» Recorded data:
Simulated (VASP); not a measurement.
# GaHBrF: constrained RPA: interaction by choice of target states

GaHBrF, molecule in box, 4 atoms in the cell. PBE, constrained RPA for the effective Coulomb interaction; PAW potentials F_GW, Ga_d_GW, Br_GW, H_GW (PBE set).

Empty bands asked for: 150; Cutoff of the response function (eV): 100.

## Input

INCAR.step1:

» Assignment: The answer must be all of the entries, restated exactly.

» Expected answer:
Simulated (VASP); not a measurement.
# GaHBrF: constrained RPA: interaction by choice of target states

GaHBrF, molecule in box, 4 atoms in the cell. PBE, constrained RPA for the effective Coulomb interaction; PAW potentials F_GW, Ga_d_GW, Br_GW, H_GW (PBE set).

Empty bands asked for: 150; Cutoff of the response function (eV): 100.

## Input

INCAR.step1:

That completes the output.